__DATA SHOWN__.
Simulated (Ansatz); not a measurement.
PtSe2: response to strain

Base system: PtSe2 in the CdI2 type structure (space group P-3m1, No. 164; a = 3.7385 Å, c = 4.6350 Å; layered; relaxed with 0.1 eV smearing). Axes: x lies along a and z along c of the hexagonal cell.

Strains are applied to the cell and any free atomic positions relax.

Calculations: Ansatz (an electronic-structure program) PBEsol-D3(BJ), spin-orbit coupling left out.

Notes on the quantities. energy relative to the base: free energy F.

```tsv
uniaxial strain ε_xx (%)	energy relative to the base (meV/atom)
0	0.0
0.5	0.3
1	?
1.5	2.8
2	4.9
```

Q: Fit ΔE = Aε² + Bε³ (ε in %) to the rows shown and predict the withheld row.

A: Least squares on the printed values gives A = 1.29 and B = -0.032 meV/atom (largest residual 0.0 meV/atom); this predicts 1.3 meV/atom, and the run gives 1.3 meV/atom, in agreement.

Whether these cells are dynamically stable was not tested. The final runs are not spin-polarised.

__EXERCISE__. With the first line of the material as the start and the line containing "Base system: PtSe2" as the end, repeat that span exactly and add nothing.

__ANSWER BOX__.
Simulated (Ansatz); not a measurement.
PtSe2: response to strain

Base system: PtSe2 in the CdI2 type structure (space group P-3m1, No. 164; a = 3.7385 Å, c = 4.6350 Å; layered; relaxed with 0.1 eV smearing). Axes: x lies along a and z along c of the hexagonal cell.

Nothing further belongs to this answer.